» **EXERCISE**:
Repeat the records below exactly, beginning at the first line and finishing with the line that contains "Tungstenite (WS₂) in".

» **EXTRACTED DATA**:
+--
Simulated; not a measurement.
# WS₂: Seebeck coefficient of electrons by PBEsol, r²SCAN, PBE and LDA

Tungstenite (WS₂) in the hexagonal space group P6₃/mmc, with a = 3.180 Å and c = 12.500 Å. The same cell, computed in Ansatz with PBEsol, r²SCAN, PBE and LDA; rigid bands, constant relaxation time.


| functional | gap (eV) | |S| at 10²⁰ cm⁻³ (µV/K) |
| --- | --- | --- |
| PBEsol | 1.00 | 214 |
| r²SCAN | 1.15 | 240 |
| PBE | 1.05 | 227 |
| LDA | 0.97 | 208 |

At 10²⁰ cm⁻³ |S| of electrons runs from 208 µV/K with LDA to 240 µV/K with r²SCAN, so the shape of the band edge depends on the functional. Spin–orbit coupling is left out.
+--

» **EXERCISE SOLUTION**:
Simulated; not a measurement.
# WS₂: Seebeck coefficient of electrons by PBEsol, r²SCAN, PBE and LDA

Tungstenite (WS₂) in the hexagonal space group P6₃/mmc, with a = 3.180 Å and c = 12.500 Å. The same cell, computed in Ansatz with PBEsol, r²SCAN, PBE and LDA; rigid bands, constant relaxation time.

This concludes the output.